# Exercise
Every line of the material is to be reproduced verbatim.

::::

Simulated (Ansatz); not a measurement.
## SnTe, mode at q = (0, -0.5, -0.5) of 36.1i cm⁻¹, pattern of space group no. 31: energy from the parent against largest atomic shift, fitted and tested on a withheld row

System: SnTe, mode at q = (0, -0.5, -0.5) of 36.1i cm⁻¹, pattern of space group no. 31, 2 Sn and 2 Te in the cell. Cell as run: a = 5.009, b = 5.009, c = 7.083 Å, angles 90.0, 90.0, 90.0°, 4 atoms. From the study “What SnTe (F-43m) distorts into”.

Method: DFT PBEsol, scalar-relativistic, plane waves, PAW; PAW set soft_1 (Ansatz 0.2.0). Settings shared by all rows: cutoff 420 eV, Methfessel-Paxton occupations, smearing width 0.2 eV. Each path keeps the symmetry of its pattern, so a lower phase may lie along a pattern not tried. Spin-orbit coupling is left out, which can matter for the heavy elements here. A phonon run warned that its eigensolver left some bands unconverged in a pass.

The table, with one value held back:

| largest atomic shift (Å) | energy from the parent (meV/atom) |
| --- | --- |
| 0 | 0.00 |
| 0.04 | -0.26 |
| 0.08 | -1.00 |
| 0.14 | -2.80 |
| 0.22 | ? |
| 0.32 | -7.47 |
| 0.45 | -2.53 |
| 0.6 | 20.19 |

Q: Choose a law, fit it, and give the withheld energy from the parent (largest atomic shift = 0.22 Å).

::::

# Answer space
Simulated (Ansatz); not a measurement.
## SnTe, mode at q = (0, -0.5, -0.5) of 36.1i cm⁻¹, pattern of space group no. 31: energy from the parent against largest atomic shift, fitted and tested on a withheld row

System: SnTe, mode at q = (0, -0.5, -0.5) of 36.1i cm⁻¹, pattern of space group no. 31, 2 Sn and 2 Te in the cell. Cell as run: a = 5.009, b = 5.009, c = 7.083 Å, angles 90.0, 90.0, 90.0°, 4 atoms. From the study “What SnTe (F-43m) distorts into”.

Method: DFT PBEsol, scalar-relativistic, plane waves, PAW; PAW set soft_1 (Ansatz 0.2.0). Settings shared by all rows: cutoff 420 eV, Methfessel-Paxton occupations, smearing width 0.2 eV. Each path keeps the symmetry of its pattern, so a lower phase may lie along a pattern not tried. Spin-orbit coupling is left out, which can matter for the heavy elements here. A phonon run warned that its eigensolver left some bands unconverged in a pass.

The table, with one value held back:

| largest atomic shift (Å) | energy from the parent (meV/atom) |
| --- | --- |
| 0 | 0.00 |
| 0.04 | -0.26 |
| 0.08 | -1.00 |
| 0.14 | -2.80 |
| 0.22 | ? |
| 0.32 | -7.47 |
| 0.45 | -2.53 |
| 0.6 | 20.19 |

Q: Choose a law, fit it, and give the withheld energy from the parent (largest atomic shift = 0.22 Å).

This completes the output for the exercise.